[Brief] Your reply should consist of the listing, copied exactly.

[The data]
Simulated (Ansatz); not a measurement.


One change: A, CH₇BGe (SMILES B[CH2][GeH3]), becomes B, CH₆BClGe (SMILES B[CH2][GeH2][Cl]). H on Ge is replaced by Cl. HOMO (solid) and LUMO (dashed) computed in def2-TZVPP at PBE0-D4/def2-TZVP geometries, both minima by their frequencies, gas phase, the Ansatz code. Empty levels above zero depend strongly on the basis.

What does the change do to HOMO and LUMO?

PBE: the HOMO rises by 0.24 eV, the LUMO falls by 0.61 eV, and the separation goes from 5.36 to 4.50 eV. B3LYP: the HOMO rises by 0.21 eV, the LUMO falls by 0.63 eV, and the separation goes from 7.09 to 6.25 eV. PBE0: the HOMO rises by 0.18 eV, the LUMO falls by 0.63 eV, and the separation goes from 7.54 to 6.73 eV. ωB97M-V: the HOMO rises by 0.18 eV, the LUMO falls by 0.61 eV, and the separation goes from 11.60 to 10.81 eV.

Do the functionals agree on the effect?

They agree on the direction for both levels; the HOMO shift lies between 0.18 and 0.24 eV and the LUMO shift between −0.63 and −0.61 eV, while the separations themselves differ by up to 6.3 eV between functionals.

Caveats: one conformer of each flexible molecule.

[Written answer]
Simulated (Ansatz); not a measurement.


One change: A, CH₇BGe (SMILES B[CH2][GeH3]), becomes B, CH₆BClGe (SMILES B[CH2][GeH2][Cl]). H on Ge is replaced by Cl. HOMO (solid) and LUMO (dashed) computed in def2-TZVPP at PBE0-D4/def2-TZVP geometries, both minima by their frequencies, gas phase, the Ansatz code. Empty levels above zero depend strongly on the basis.

What does the change do to HOMO and LUMO?

PBE: the HOMO rises by 0.24 eV, the LUMO falls by 0.61 eV, and the separation goes from 5.36 to 4.50 eV. B3LYP: the HOMO rises by 0.21 eV, the LUMO falls by 0.63 eV, and the separation goes from 7.09 to 6.25 eV. PBE0: the HOMO rises by 0.18 eV, the LUMO falls by 0.63 eV, and the separation goes from 7.54 to 6.73 eV. ωB97M-V: the HOMO rises by 0.18 eV, the LUMO falls by 0.61 eV, and the separation goes from 11.60 to 10.81 eV.

Do the functionals agree on the effect?

They agree on the direction for both levels; the HOMO shift lies between 0.18 and 0.24 eV and the LUMO shift between −0.63 and −0.61 eV, while the separations themselves differ by up to 6.3 eV between functionals.

Caveats: one conformer of each flexible molecule.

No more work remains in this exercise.